Two lines in the data below mark the range: the one with "It takes space" and the one with "## Step 2: Ground state". Return both, along with every line between them, exactly.

**********

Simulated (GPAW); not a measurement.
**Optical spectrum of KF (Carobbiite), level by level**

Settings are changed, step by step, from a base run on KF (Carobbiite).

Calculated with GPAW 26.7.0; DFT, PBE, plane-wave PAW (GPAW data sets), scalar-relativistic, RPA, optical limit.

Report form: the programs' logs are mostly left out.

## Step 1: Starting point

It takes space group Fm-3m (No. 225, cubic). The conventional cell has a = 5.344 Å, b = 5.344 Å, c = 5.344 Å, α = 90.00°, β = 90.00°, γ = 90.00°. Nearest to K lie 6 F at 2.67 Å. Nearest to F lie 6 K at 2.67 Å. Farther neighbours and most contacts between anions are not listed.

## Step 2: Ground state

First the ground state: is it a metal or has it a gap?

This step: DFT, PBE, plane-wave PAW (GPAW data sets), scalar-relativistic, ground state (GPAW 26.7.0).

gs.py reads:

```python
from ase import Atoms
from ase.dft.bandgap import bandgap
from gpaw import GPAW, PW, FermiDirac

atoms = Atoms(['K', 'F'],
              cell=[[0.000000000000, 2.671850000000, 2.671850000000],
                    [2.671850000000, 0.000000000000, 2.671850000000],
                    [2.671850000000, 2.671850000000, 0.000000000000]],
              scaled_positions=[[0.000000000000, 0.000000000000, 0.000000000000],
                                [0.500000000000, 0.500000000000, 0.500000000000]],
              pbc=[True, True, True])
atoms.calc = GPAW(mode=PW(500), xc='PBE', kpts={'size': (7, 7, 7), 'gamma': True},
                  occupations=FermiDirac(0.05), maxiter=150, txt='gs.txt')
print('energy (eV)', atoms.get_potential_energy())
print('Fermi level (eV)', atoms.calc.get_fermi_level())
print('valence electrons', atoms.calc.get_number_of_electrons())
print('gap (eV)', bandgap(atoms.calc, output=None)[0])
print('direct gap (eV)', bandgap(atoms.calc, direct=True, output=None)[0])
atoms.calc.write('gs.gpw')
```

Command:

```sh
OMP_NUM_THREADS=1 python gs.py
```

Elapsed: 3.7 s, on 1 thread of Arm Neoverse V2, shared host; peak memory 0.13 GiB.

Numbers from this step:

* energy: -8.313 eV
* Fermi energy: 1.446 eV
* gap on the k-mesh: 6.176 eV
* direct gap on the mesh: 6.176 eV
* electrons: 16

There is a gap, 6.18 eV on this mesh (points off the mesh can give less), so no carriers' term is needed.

**********

**YOUR RESPONSE**
It takes space group Fm-3m (No. 225, cubic). The conventional cell has a = 5.344 Å, b = 5.344 Å, c = 5.344 Å, α = 90.00°, β = 90.00°, γ = 90.00°. Nearest to K lie 6 F at 2.67 Å. Nearest to F lie 6 K at 2.67 Å. Farther neighbours and most contacts between anions are not listed.

## Step 2: Ground state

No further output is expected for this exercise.